Work request:
Everything in the records should be repeated exactly.

Listed entries:
________________________________________

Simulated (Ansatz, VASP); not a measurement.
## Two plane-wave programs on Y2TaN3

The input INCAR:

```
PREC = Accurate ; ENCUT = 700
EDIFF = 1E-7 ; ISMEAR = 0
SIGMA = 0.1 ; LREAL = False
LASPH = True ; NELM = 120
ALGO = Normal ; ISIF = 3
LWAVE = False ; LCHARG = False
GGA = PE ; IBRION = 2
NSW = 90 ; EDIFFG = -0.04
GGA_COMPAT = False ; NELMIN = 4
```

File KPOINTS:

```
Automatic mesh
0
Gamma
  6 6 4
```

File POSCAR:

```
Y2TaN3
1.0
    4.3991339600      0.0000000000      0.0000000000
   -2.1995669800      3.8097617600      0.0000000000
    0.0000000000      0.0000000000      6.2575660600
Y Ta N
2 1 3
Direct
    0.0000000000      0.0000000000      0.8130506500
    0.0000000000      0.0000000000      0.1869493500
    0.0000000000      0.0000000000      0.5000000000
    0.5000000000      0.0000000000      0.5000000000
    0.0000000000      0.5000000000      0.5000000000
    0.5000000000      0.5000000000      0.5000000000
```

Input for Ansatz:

________________________________________

Worked solution:
Simulated (Ansatz, VASP); not a measurement.
## Two plane-wave programs on Y2TaN3

The input INCAR:

```
PREC = Accurate ; ENCUT = 700
EDIFF = 1E-7 ; ISMEAR = 0
SIGMA = 0.1 ; LREAL = False
LASPH = True ; NELM = 120
ALGO = Normal ; ISIF = 3
LWAVE = False ; LCHARG = False
GGA = PE ; IBRION = 2
NSW = 90 ; EDIFFG = -0.04
GGA_COMPAT = False ; NELMIN = 4
```

File KPOINTS:

```
Automatic mesh
0
Gamma
  6 6 4
```

File POSCAR:

```
Y2TaN3
1.0
    4.3991339600      0.0000000000      0.0000000000
   -2.1995669800      3.8097617600      0.0000000000
    0.0000000000      0.0000000000      6.2575660600
Y Ta N
2 1 3
Direct
    0.0000000000      0.0000000000      0.8130506500
    0.0000000000      0.0000000000      0.1869493500
    0.0000000000      0.0000000000      0.5000000000
    0.5000000000      0.0000000000      0.5000000000
    0.0000000000      0.5000000000      0.5000000000
    0.5000000000      0.5000000000      0.5000000000
```

Input for Ansatz:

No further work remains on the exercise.